#### EXERCISE
Below are some records; print every one of them exactly.

#### STORED DATA
☆ ☆ ☆ ☆ ☆ ☆ ☆

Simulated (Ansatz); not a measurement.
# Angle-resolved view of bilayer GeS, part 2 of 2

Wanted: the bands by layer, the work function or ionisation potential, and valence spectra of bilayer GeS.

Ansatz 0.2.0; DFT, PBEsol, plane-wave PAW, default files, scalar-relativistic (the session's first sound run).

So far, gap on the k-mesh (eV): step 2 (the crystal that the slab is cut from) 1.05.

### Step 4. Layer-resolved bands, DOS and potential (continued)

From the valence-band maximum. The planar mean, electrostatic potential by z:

☆ ☆ ☆ ☆ ☆ ☆ ☆

#### WRITTEN SOLUTION
Simulated (Ansatz); not a measurement.
# Angle-resolved view of bilayer GeS, part 2 of 2

Wanted: the bands by layer, the work function or ionisation potential, and valence spectra of bilayer GeS.

Ansatz 0.2.0; DFT, PBEsol, plane-wave PAW, default files, scalar-relativistic (the session's first sound run).

So far, gap on the k-mesh (eV): step 2 (the crystal that the slab is cut from) 1.05.

### Step 4. Layer-resolved bands, DOS and potential (continued)

From the valence-band maximum. The planar mean, electrostatic potential by z:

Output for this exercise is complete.